**ASSIGNMENT:** Send back every record exactly.

*** Opening of RECORDED INFORMATION ***

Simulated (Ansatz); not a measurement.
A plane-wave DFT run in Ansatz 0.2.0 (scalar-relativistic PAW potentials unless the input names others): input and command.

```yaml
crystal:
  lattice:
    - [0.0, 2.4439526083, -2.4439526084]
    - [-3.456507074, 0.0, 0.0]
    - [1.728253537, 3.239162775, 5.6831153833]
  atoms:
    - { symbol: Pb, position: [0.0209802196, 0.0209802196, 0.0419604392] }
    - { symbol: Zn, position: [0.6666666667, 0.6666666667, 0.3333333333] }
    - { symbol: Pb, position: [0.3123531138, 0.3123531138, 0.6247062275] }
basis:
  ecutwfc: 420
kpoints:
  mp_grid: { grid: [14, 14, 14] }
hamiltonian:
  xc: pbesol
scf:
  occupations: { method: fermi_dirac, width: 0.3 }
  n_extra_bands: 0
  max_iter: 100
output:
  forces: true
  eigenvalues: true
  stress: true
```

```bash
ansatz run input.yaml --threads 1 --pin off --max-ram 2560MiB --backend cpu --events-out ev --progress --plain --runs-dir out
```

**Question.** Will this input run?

*** Close of RECORDED INFORMATION ***

**ANSWER BOX:**
Simulated (Ansatz); not a measurement.
A plane-wave DFT run in Ansatz 0.2.0 (scalar-relativistic PAW potentials unless the input names others): input and command.

```yaml
crystal:
  lattice:
    - [0.0, 2.4439526083, -2.4439526084]
    - [-3.456507074, 0.0, 0.0]
    - [1.728253537, 3.239162775, 5.6831153833]
  atoms:
    - { symbol: Pb, position: [0.0209802196, 0.0209802196, 0.0419604392] }
    - { symbol: Zn, position: [0.6666666667, 0.6666666667, 0.3333333333] }
    - { symbol: Pb, position: [0.3123531138, 0.3123531138, 0.6247062275] }
basis:
  ecutwfc: 420
kpoints:
  mp_grid: { grid: [14, 14, 14] }
hamiltonian:
  xc: pbesol
scf:
  occupations: { method: fermi_dirac, width: 0.3 }
  n_extra_bands: 0
  max_iter: 100
output:
  forces: true
  eigenvalues: true
  stress: true
```

```bash
ansatz run input.yaml --threads 1 --pin off --max-ram 2560MiB --backend cpu --events-out ev --progress --plain --runs-dir out
```

**Question.** Will this input run?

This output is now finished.